Dataset extract.
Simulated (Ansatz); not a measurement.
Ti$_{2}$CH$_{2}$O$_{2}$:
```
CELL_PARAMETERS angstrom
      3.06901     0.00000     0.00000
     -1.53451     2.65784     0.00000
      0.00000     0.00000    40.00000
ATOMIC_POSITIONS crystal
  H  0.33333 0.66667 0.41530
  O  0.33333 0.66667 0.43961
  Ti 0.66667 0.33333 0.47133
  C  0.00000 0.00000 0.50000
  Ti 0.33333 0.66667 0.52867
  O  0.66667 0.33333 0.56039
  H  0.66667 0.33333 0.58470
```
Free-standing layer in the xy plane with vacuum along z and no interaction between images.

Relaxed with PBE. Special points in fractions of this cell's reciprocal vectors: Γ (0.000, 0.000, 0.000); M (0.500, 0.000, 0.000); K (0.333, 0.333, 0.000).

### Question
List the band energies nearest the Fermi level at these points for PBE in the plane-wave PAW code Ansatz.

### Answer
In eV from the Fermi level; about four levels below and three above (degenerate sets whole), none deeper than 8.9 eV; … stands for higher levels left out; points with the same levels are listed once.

Work instruction.
Write the records out again so that each one matches the original exactly.

Worked solution.
Simulated (Ansatz); not a measurement.
Ti$_{2}$CH$_{2}$O$_{2}$:
```
CELL_PARAMETERS angstrom
      3.06901     0.00000     0.00000
     -1.53451     2.65784     0.00000
      0.00000     0.00000    40.00000
ATOMIC_POSITIONS crystal
  H  0.33333 0.66667 0.41530
  O  0.33333 0.66667 0.43961
  Ti 0.66667 0.33333 0.47133
  C  0.00000 0.00000 0.50000
  Ti 0.33333 0.66667 0.52867
  O  0.66667 0.33333 0.56039
  H  0.66667 0.33333 0.58470
```
Free-standing layer in the xy plane with vacuum along z and no interaction between images.

Relaxed with PBE. Special points in fractions of this cell's reciprocal vectors: Γ (0.000, 0.000, 0.000); M (0.500, 0.000, 0.000); K (0.333, 0.333, 0.000).

### Question
List the band energies nearest the Fermi level at these points for PBE in the plane-wave PAW code Ansatz.

### Answer
In eV from the Fermi level; about four levels below and three above (degenerate sets whole), none deeper than 8.9 eV; … stands for higher levels left out; points with the same levels are listed once.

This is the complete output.